─── Extracted data ───

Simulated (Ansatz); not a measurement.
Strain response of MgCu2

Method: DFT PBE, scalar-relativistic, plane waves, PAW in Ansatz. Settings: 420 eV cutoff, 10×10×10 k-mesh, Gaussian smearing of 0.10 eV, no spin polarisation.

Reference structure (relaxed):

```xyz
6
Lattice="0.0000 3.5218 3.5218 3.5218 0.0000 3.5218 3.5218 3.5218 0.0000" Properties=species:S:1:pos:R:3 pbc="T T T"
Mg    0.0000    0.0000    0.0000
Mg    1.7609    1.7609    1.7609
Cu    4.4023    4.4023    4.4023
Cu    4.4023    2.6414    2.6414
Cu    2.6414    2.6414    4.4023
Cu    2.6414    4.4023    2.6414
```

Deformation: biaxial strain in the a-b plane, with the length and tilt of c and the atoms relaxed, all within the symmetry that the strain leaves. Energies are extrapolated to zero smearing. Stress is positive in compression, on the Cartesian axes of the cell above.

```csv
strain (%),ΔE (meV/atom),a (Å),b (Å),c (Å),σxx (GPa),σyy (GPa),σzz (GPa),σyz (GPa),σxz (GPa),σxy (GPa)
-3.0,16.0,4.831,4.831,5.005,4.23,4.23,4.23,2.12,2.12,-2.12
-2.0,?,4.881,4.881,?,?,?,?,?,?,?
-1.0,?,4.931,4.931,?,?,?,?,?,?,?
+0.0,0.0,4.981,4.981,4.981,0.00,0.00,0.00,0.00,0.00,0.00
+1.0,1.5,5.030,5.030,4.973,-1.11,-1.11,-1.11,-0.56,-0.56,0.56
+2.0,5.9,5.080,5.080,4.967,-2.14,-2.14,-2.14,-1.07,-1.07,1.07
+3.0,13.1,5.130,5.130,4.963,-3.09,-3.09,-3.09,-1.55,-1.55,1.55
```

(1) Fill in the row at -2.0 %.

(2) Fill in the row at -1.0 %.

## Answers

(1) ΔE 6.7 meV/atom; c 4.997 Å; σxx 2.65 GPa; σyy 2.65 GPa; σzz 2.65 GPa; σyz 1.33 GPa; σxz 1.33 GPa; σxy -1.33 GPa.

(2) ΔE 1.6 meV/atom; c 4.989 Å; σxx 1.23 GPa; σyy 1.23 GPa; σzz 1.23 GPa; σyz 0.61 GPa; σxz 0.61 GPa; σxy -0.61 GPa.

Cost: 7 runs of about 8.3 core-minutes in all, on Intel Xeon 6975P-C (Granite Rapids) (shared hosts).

───

Work instruction:
Give back exactly the lines of the listing, starting with the first and ending with the one bearing "(1) ΔE 6.7 meV/atom;". Add no other lines.

Response area:
Simulated (Ansatz); not a measurement.
Strain response of MgCu2

Method: DFT PBE, scalar-relativistic, plane waves, PAW in Ansatz. Settings: 420 eV cutoff, 10×10×10 k-mesh, Gaussian smearing of 0.10 eV, no spin polarisation.

Reference structure (relaxed):

```xyz
6
Lattice="0.0000 3.5218 3.5218 3.5218 0.0000 3.5218 3.5218 3.5218 0.0000" Properties=species:S:1:pos:R:3 pbc="T T T"
Mg    0.0000    0.0000    0.0000
Mg    1.7609    1.7609    1.7609
Cu    4.4023    4.4023    4.4023
Cu    4.4023    2.6414    2.6414
Cu    2.6414    2.6414    4.4023
Cu    2.6414    4.4023    2.6414
```

Deformation: biaxial strain in the a-b plane, with the length and tilt of c and the atoms relaxed, all within the symmetry that the strain leaves. Energies are extrapolated to zero smearing. Stress is positive in compression, on the Cartesian axes of the cell above.

```csv
strain (%),ΔE (meV/atom),a (Å),b (Å),c (Å),σxx (GPa),σyy (GPa),σzz (GPa),σyz (GPa),σxz (GPa),σxy (GPa)
-3.0,16.0,4.831,4.831,5.005,4.23,4.23,4.23,2.12,2.12,-2.12
-2.0,?,4.881,4.881,?,?,?,?,?,?,?
-1.0,?,4.931,4.931,?,?,?,?,?,?,?
+0.0,0.0,4.981,4.981,4.981,0.00,0.00,0.00,0.00,0.00,0.00
+1.0,1.5,5.030,5.030,4.973,-1.11,-1.11,-1.11,-0.56,-0.56,0.56
+2.0,5.9,5.080,5.080,4.967,-2.14,-2.14,-2.14,-1.07,-1.07,1.07
+3.0,13.1,5.130,5.130,4.963,-3.09,-3.09,-3.09,-1.55,-1.55,1.55
```

(1) Fill in the row at -2.0 %.

(2) Fill in the row at -1.0 %.

## Answers

(1) ΔE 6.7 meV/atom; c 4.997 Å; σxx 2.65 GPa; σyy 2.65 GPa; σzz 2.65 GPa; σyz 1.33 GPa; σxz 1.33 GPa; σxy -1.33 GPa.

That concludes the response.